■ **WORK INSTRUCTION**
Reproduce, without any change, the span of lines from the opening of the records below to the line containing "Ansatz (an electronic-structure", inclusive.

=====
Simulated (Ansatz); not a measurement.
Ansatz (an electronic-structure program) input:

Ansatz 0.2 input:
=====

■ **WRITTEN RESPONSE**
Simulated (Ansatz); not a measurement.
Ansatz (an electronic-structure program) input:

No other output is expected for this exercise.